• Information

****

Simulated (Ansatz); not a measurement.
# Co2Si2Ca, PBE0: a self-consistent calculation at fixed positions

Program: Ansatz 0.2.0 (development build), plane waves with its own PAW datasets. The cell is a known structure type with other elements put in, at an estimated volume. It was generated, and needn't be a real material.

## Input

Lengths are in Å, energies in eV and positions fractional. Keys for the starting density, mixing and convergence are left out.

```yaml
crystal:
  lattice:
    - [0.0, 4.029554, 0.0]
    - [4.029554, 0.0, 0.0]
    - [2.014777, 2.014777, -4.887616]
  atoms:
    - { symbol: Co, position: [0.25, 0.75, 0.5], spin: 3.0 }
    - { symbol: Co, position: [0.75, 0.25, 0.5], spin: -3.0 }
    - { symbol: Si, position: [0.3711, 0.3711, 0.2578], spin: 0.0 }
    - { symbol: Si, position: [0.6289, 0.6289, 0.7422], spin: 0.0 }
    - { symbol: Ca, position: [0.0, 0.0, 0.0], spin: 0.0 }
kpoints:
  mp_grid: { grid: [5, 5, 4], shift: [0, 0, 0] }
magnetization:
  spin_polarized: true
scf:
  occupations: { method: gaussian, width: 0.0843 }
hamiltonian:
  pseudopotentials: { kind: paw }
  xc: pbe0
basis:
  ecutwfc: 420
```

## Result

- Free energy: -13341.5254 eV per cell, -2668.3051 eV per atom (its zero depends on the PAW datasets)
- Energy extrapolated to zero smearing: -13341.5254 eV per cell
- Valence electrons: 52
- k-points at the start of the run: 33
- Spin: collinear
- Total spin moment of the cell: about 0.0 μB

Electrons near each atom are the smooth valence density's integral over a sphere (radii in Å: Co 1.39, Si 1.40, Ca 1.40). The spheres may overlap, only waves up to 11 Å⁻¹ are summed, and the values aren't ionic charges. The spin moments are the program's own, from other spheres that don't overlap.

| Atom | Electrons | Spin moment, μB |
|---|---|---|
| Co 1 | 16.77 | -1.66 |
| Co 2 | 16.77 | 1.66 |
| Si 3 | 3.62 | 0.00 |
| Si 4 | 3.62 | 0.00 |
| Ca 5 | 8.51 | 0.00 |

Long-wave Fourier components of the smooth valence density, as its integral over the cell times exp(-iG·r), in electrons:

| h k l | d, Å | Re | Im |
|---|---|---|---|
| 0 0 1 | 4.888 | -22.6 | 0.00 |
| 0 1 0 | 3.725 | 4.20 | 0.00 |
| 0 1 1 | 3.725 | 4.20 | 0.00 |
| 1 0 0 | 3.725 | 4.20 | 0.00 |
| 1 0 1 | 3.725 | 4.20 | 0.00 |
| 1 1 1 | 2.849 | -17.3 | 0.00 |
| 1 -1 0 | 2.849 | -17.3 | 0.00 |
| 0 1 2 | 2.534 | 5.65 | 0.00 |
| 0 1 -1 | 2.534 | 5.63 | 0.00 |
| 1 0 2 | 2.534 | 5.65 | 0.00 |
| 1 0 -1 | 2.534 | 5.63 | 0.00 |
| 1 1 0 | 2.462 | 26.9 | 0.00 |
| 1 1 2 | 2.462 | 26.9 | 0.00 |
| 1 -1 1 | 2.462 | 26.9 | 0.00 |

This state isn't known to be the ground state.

****

• Work instruction
Quote, word for word, every line from the top of the entries through the line that holds "Å | Re | Im |".

• Result
Simulated (Ansatz); not a measurement.
# Co2Si2Ca, PBE0: a self-consistent calculation at fixed positions

Program: Ansatz 0.2.0 (development build), plane waves with its own PAW datasets. The cell is a known structure type with other elements put in, at an estimated volume. It was generated, and needn't be a real material.

## Input

Lengths are in Å, energies in eV and positions fractional. Keys for the starting density, mixing and convergence are left out.

```yaml
crystal:
  lattice:
    - [0.0, 4.029554, 0.0]
    - [4.029554, 0.0, 0.0]
    - [2.014777, 2.014777, -4.887616]
  atoms:
    - { symbol: Co, position: [0.25, 0.75, 0.5], spin: 3.0 }
    - { symbol: Co, position: [0.75, 0.25, 0.5], spin: -3.0 }
    - { symbol: Si, position: [0.3711, 0.3711, 0.2578], spin: 0.0 }
    - { symbol: Si, position: [0.6289, 0.6289, 0.7422], spin: 0.0 }
    - { symbol: Ca, position: [0.0, 0.0, 0.0], spin: 0.0 }
kpoints:
  mp_grid: { grid: [5, 5, 4], shift: [0, 0, 0] }
magnetization:
  spin_polarized: true
scf:
  occupations: { method: gaussian, width: 0.0843 }
hamiltonian:
  pseudopotentials: { kind: paw }
  xc: pbe0
basis:
  ecutwfc: 420
```

## Result

- Free energy: -13341.5254 eV per cell, -2668.3051 eV per atom (its zero depends on the PAW datasets)
- Energy extrapolated to zero smearing: -13341.5254 eV per cell
- Valence electrons: 52
- k-points at the start of the run: 33
- Spin: collinear
- Total spin moment of the cell: about 0.0 μB

Electrons near each atom are the smooth valence density's integral over a sphere (radii in Å: Co 1.39, Si 1.40, Ca 1.40). The spheres may overlap, only waves up to 11 Å⁻¹ are summed, and the values aren't ionic charges. The spin moments are the program's own, from other spheres that don't overlap.

| Atom | Electrons | Spin moment, μB |
|---|---|---|
| Co 1 | 16.77 | -1.66 |
| Co 2 | 16.77 | 1.66 |
| Si 3 | 3.62 | 0.00 |
| Si 4 | 3.62 | 0.00 |
| Ca 5 | 8.51 | 0.00 |

Long-wave Fourier components of the smooth valence density, as its integral over the cell times exp(-iG·r), in electrons:

| h k l | d, Å | Re | Im |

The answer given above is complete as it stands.